++++
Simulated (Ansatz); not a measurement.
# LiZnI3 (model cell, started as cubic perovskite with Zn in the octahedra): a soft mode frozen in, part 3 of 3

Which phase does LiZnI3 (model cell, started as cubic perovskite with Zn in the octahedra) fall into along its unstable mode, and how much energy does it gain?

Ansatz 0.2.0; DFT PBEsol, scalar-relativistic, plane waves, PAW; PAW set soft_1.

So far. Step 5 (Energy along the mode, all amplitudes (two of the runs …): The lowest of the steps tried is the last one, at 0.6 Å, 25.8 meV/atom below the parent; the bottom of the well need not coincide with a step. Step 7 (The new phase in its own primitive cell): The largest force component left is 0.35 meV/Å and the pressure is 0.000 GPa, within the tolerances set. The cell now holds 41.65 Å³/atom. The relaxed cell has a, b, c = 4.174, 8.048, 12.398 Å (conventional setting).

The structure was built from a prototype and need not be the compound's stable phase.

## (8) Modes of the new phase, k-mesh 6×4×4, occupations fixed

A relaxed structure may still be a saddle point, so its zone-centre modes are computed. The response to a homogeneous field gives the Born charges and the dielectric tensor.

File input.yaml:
++++

## [WORK ITEM]
Write all the data out again, word for word.

## [EXERCISE OUTPUT]
Simulated (Ansatz); not a measurement.
# LiZnI3 (model cell, started as cubic perovskite with Zn in the octahedra): a soft mode frozen in, part 3 of 3

Which phase does LiZnI3 (model cell, started as cubic perovskite with Zn in the octahedra) fall into along its unstable mode, and how much energy does it gain?

Ansatz 0.2.0; DFT PBEsol, scalar-relativistic, plane waves, PAW; PAW set soft_1.

So far. Step 5 (Energy along the mode, all amplitudes (two of the runs …): The lowest of the steps tried is the last one, at 0.6 Å, 25.8 meV/atom below the parent; the bottom of the well need not coincide with a step. Step 7 (The new phase in its own primitive cell): The largest force component left is 0.35 meV/Å and the pressure is 0.000 GPa, within the tolerances set. The cell now holds 41.65 Å³/atom. The relaxed cell has a, b, c = 4.174, 8.048, 12.398 Å (conventional setting).

The structure was built from a prototype and need not be the compound's stable phase.

## (8) Modes of the new phase, k-mesh 6×4×4, occupations fixed

A relaxed structure may still be a saddle point, so its zone-centre modes are computed. The response to a homogeneous field gives the Born charges and the dielectric tensor.

File input.yaml:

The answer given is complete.